Record extracts:
________________________________________

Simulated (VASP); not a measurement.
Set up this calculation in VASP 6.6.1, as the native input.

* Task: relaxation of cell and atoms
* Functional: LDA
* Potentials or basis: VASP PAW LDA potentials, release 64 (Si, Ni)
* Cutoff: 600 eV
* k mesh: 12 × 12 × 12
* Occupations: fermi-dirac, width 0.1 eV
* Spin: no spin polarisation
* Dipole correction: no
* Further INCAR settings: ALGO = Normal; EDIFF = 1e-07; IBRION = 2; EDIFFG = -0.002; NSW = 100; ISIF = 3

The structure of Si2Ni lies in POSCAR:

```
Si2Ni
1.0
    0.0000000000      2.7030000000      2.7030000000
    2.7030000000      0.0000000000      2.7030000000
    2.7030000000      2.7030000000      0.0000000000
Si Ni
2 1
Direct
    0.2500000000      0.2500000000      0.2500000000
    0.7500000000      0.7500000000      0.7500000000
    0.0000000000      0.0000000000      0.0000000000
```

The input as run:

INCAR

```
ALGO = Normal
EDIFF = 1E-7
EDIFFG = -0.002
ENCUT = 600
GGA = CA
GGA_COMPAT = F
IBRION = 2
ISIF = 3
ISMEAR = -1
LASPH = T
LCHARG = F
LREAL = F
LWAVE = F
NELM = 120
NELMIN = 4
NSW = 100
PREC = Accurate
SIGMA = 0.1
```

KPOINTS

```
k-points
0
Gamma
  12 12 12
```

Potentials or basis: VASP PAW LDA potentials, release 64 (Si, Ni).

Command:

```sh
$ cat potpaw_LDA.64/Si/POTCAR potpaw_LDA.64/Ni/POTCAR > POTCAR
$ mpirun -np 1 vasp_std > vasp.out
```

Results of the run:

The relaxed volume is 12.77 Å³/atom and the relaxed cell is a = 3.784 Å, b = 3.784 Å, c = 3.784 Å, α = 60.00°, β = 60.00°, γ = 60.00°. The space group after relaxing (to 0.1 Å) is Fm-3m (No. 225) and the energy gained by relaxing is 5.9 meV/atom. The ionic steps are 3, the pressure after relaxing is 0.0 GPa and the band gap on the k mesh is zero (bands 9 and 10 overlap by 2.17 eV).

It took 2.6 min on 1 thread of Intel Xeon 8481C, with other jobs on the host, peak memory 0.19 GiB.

________________________________________

Work request: Nothing past the line containing "12 × 12 × 12" should be restated; transcribe the material exactly from its first line through that line.

Written solution:
Simulated (VASP); not a measurement.
Set up this calculation in VASP 6.6.1, as the native input.

* Task: relaxation of cell and atoms
* Functional: LDA
* Potentials or basis: VASP PAW LDA potentials, release 64 (Si, Ni)
* Cutoff: 600 eV
* k mesh: 12 × 12 × 12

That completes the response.